EXERCISE = In the listing that follows, the lines starting at the one containing "Relaxed with PBE." and ending at the one containing "PAW code Ansatz." are to be returned exactly, both boundary lines included, and no others.

=======

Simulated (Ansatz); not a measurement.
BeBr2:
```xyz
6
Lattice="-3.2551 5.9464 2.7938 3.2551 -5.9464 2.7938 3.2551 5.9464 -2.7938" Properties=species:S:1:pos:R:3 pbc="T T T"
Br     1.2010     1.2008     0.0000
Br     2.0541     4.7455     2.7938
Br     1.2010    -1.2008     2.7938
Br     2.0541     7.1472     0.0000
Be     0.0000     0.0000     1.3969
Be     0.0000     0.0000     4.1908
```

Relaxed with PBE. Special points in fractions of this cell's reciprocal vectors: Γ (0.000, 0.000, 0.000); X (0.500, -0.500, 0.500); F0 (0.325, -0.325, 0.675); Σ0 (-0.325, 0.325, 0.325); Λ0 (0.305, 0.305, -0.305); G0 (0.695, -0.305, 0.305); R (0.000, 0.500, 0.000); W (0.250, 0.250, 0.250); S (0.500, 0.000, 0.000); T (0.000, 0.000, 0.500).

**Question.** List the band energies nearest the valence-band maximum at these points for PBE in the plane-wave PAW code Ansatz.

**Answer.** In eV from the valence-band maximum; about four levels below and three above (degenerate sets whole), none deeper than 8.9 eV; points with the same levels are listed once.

=======

EXERCISE SOLUTION =
Relaxed with PBE. Special points in fractions of this cell's reciprocal vectors: Γ (0.000, 0.000, 0.000); X (0.500, -0.500, 0.500); F0 (0.325, -0.325, 0.675); Σ0 (-0.325, 0.325, 0.325); Λ0 (0.305, 0.305, -0.305); G0 (0.695, -0.305, 0.305); R (0.000, 0.500, 0.000); W (0.250, 0.250, 0.250); S (0.500, 0.000, 0.000); T (0.000, 0.000, 0.500).

**Question.** List the band energies nearest the valence-band maximum at these points for PBE in the plane-wave PAW code Ansatz.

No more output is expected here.